## Provided data:
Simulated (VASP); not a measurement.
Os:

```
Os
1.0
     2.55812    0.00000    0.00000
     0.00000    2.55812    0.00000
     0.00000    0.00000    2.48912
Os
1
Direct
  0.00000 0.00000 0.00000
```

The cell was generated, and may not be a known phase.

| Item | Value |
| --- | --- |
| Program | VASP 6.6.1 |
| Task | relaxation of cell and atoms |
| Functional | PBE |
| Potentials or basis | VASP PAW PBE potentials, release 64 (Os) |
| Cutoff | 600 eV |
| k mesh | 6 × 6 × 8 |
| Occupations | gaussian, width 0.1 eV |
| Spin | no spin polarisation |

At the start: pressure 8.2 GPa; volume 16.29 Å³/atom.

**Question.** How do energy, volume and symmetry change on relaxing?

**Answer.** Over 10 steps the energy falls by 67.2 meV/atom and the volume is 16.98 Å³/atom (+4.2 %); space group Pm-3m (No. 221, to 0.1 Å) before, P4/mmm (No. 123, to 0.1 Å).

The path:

## Assignment:
Output all of the records above exactly as they appear.

## Expected answer:
Simulated (VASP); not a measurement.
Os:

```
Os
1.0
     2.55812    0.00000    0.00000
     0.00000    2.55812    0.00000
     0.00000    0.00000    2.48912
Os
1
Direct
  0.00000 0.00000 0.00000
```

The cell was generated, and may not be a known phase.

| Item | Value |
| --- | --- |
| Program | VASP 6.6.1 |
| Task | relaxation of cell and atoms |
| Functional | PBE |
| Potentials or basis | VASP PAW PBE potentials, release 64 (Os) |
| Cutoff | 600 eV |
| k mesh | 6 × 6 × 8 |
| Occupations | gaussian, width 0.1 eV |
| Spin | no spin polarisation |

At the start: pressure 8.2 GPa; volume 16.29 Å³/atom.

**Question.** How do energy, volume and symmetry change on relaxing?

**Answer.** Over 10 steps the energy falls by 67.2 meV/atom and the volume is 16.98 Å³/atom (+4.2 %); space group Pm-3m (No. 221, to 0.1 Å) before, P4/mmm (No. 123, to 0.1 Å).

The path:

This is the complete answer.